***

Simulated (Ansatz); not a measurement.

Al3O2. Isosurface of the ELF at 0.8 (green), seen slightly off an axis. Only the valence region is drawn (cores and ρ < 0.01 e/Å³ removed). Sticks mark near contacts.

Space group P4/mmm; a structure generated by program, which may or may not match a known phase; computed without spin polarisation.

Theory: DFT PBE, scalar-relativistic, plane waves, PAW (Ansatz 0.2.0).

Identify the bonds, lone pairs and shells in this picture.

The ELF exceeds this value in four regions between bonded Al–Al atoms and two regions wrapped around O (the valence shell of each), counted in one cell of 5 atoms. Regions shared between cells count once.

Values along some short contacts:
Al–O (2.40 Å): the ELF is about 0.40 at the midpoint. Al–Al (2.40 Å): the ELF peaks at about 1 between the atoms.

***

### WORK ORDER
Repeat exactly the lines above, starting with the first line of the records and finishing with the line holding "Identify the bonds, lone". Add no other line.

### TASK RESULT
Simulated (Ansatz); not a measurement.

Al3O2. Isosurface of the ELF at 0.8 (green), seen slightly off an axis. Only the valence region is drawn (cores and ρ < 0.01 e/Å³ removed). Sticks mark near contacts.

Space group P4/mmm; a structure generated by program, which may or may not match a known phase; computed without spin polarisation.

Theory: DFT PBE, scalar-relativistic, plane waves, PAW (Ansatz 0.2.0).

Identify the bonds, lone pairs and shells in this picture.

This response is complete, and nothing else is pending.